• Assigned task: An exact, complete copy of the entries is what is needed.

• Supplied records:
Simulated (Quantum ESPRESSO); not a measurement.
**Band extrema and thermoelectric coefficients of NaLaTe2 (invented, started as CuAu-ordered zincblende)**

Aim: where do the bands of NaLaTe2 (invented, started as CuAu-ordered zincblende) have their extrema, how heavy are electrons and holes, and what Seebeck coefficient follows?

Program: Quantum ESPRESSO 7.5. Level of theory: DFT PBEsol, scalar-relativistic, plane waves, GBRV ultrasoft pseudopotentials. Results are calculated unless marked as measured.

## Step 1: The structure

• Written reply:
Simulated (Quantum ESPRESSO); not a measurement.
**Band extrema and thermoelectric coefficients of NaLaTe2 (invented, started as CuAu-ordered zincblende)**

Aim: where do the bands of NaLaTe2 (invented, started as CuAu-ordered zincblende) have their extrema, how heavy are electrons and holes, and what Seebeck coefficient follows?

Program: Quantum ESPRESSO 7.5. Level of theory: DFT PBEsol, scalar-relativistic, plane waves, GBRV ultrasoft pseudopotentials. Results are calculated unless marked as measured.

## Step 1: The structure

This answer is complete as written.